## Record set
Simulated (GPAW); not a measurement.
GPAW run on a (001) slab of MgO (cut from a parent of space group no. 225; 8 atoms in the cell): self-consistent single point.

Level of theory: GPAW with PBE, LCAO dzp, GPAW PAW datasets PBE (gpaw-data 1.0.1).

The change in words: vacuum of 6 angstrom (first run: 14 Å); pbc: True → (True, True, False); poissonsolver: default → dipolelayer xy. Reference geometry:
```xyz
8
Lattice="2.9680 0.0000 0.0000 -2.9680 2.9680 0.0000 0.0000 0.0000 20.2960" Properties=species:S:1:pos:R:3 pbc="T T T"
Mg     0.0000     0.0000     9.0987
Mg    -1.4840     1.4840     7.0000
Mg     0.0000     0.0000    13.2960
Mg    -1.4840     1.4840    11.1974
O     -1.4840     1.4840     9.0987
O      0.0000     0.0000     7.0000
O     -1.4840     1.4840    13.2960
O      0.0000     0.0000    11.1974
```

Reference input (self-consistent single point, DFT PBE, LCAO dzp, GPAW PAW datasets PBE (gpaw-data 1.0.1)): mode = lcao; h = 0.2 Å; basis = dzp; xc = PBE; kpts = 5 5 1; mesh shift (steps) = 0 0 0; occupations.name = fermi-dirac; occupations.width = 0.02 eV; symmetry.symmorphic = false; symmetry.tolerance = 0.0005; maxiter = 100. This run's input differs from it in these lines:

## Activity
Exactly as they appear, retype the lines from the start of the records through the line containing "Level of theory: GPAW".

## Written answer
Simulated (GPAW); not a measurement.
GPAW run on a (001) slab of MgO (cut from a parent of space group no. 225; 8 atoms in the cell): self-consistent single point.

Level of theory: GPAW with PBE, LCAO dzp, GPAW PAW datasets PBE (gpaw-data 1.0.1).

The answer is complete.